> **Exercise**
Beginning with the first line of the entries below, quote each line until you reach and include the line with "Electronic reaction energy".

> **Entries provided**
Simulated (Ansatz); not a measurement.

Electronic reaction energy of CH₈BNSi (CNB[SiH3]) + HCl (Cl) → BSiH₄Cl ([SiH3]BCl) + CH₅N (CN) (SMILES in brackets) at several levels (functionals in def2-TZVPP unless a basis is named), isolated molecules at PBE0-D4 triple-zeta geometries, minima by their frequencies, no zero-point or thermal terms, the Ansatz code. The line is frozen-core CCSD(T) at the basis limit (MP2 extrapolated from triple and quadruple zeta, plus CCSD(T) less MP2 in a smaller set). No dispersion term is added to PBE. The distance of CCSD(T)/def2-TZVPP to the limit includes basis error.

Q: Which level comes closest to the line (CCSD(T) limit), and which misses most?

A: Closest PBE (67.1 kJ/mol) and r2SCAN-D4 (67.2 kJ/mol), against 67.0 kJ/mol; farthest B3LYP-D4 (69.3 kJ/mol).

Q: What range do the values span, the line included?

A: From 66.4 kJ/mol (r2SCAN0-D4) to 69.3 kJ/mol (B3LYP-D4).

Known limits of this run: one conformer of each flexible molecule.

> **Problem solution**
Simulated (Ansatz); not a measurement.

Electronic reaction energy of CH₈BNSi (CNB[SiH3]) + HCl (Cl) → BSiH₄Cl ([SiH3]BCl) + CH₅N (CN) (SMILES in brackets) at several levels (functionals in def2-TZVPP unless a basis is named), isolated molecules at PBE0-D4 triple-zeta geometries, minima by their frequencies, no zero-point or thermal terms, the Ansatz code. The line is frozen-core CCSD(T) at the basis limit (MP2 extrapolated from triple and quadruple zeta, plus CCSD(T) less MP2 in a smaller set). No dispersion term is added to PBE. The distance of CCSD(T)/def2-TZVPP to the limit includes basis error.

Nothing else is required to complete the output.